An exact copy of all the data below is needed.

──────── ENTRIES SUPPLIED

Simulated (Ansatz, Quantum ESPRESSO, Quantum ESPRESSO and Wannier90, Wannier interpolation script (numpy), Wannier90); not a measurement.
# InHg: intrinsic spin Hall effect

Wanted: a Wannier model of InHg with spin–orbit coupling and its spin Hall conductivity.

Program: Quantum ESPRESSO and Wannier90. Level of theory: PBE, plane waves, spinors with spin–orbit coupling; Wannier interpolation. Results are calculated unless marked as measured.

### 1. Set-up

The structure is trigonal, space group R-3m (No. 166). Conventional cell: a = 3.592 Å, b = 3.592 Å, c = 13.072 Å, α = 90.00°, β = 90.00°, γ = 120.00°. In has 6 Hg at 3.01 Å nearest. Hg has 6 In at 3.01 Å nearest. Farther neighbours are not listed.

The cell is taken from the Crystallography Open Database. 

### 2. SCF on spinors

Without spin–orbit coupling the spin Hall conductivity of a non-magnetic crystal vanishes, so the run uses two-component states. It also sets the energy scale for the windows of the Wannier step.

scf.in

────────────────

* [EXERCISE SOLUTION]
Simulated (Ansatz, Quantum ESPRESSO, Quantum ESPRESSO and Wannier90, Wannier interpolation script (numpy), Wannier90); not a measurement.
# InHg: intrinsic spin Hall effect

Wanted: a Wannier model of InHg with spin–orbit coupling and its spin Hall conductivity.

Program: Quantum ESPRESSO and Wannier90. Level of theory: PBE, plane waves, spinors with spin–orbit coupling; Wannier interpolation. Results are calculated unless marked as measured.

### 1. Set-up

The structure is trigonal, space group R-3m (No. 166). Conventional cell: a = 3.592 Å, b = 3.592 Å, c = 13.072 Å, α = 90.00°, β = 90.00°, γ = 120.00°. In has 6 Hg at 3.01 Å nearest. Hg has 6 In at 3.01 Å nearest. Farther neighbours are not listed.

The cell is taken from the Crystallography Open Database. 

### 2. SCF on spinors

Without spin–orbit coupling the spin Hall conductivity of a non-magnetic crystal vanishes, so the run uses two-component states. It also sets the energy scale for the windows of the Wannier step.

scf.in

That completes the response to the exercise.